=== RECORDED DATA ===

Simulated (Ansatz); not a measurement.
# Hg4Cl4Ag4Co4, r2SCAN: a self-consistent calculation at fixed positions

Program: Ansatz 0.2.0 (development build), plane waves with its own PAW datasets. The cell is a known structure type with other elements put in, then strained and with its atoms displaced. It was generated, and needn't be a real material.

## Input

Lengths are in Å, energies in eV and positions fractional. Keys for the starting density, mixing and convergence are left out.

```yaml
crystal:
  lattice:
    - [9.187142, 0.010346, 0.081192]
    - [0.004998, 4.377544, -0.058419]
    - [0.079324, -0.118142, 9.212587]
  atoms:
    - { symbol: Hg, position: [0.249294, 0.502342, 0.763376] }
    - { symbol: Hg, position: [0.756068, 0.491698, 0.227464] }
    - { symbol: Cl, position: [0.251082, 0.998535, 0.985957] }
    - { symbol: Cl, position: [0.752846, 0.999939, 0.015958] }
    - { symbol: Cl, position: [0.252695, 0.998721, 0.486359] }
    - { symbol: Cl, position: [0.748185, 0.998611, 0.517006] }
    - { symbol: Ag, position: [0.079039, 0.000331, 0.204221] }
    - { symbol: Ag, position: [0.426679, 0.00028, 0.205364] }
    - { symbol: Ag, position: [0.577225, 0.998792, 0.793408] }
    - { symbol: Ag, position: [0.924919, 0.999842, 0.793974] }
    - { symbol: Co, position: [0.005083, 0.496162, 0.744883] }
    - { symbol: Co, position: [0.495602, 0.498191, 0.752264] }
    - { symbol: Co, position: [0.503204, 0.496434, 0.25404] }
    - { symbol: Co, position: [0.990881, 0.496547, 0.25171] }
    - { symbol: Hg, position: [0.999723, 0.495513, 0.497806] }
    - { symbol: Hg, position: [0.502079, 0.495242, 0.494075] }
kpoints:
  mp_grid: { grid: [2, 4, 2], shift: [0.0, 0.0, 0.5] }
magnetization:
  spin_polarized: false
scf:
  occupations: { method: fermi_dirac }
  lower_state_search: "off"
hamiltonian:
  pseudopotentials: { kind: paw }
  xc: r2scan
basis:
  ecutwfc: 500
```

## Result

===

EXERCISE
From the first line of the data above to the line holding "# Hg4Cl4Ag4Co4, r2SCAN: a", reproduce each line exactly; emit no other lines.

EXPECTED ANSWER
Simulated (Ansatz); not a measurement.
# Hg4Cl4Ag4Co4, r2SCAN: a self-consistent calculation at fixed positions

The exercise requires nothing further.